[WORK REQUEST] Stopping at the line that holds "All numbers below", repeat the lines below exactly, starting from the very first and including that final line.

━━ EXTRACTED RECORDS ━━
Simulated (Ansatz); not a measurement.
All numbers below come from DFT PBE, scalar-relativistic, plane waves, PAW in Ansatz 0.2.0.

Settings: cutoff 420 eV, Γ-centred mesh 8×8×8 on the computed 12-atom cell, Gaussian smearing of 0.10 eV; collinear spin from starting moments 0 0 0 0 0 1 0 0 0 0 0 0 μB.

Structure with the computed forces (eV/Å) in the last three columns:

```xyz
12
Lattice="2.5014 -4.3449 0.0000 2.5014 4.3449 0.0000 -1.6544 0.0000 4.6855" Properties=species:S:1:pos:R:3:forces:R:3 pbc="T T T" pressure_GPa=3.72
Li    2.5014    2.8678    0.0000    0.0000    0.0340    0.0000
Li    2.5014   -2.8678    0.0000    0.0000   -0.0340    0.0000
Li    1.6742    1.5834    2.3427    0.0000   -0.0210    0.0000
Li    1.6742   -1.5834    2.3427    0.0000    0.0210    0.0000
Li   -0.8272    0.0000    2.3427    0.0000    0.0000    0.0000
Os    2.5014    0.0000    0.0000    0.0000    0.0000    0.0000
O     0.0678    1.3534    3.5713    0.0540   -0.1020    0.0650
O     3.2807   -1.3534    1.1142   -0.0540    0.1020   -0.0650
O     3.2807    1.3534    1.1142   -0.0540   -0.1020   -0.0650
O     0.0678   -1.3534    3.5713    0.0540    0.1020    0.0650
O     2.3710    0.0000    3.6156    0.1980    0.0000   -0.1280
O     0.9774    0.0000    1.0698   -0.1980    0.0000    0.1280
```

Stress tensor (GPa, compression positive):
━━━

[EXPECTED ANSWER]
Simulated (Ansatz); not a measurement.
All numbers below come from DFT PBE, scalar-relativistic, plane waves, PAW in Ansatz 0.2.0.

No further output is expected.